**WORK INSTRUCTION**:
Nothing in the data below may be left out; return all of it exactly.

·····

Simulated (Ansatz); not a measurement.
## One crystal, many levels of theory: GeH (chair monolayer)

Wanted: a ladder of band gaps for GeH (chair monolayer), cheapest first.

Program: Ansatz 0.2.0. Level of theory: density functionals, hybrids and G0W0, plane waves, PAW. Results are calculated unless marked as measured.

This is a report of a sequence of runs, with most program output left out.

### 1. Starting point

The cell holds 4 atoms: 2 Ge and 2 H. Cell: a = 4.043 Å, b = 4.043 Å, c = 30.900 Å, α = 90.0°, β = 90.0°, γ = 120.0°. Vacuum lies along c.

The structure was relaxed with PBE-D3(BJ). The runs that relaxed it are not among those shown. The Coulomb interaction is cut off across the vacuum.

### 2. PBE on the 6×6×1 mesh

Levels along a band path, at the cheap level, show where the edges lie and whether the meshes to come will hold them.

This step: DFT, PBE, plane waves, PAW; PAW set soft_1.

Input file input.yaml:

·····

**EXERCISE OUTPUT**:
Simulated (Ansatz); not a measurement.
## One crystal, many levels of theory: GeH (chair monolayer)

Wanted: a ladder of band gaps for GeH (chair monolayer), cheapest first.

Program: Ansatz 0.2.0. Level of theory: density functionals, hybrids and G0W0, plane waves, PAW. Results are calculated unless marked as measured.

This is a report of a sequence of runs, with most program output left out.

### 1. Starting point

The cell holds 4 atoms: 2 Ge and 2 H. Cell: a = 4.043 Å, b = 4.043 Å, c = 30.900 Å, α = 90.0°, β = 90.0°, γ = 120.0°. Vacuum lies along c.

The structure was relaxed with PBE-D3(BJ). The runs that relaxed it are not among those shown. The Coulomb interaction is cut off across the vacuum.

### 2. PBE on the 6×6×1 mesh

Levels along a band path, at the cheap level, show where the edges lie and whether the meshes to come will hold them.

This step: DFT, PBE, plane waves, PAW; PAW set soft_1.

Input file input.yaml:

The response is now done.